**Exercise**
The output should match the data below line for line.

[Opening Extracted records section]
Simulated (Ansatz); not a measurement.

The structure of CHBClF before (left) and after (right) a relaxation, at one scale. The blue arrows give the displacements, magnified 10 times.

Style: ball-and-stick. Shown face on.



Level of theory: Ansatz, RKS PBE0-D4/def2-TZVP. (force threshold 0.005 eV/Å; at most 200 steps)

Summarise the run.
[Closing Extracted records section]

**Your response**
Simulated (Ansatz); not a measurement.

The structure of CHBClF before (left) and after (right) a relaxation, at one scale. The blue arrows give the displacements, magnified 10 times.

Style: ball-and-stick. Shown face on.



Level of theory: Ansatz, RKS PBE0-D4/def2-TZVP. (force threshold 0.005 eV/Å; at most 200 steps)

Summarise the run.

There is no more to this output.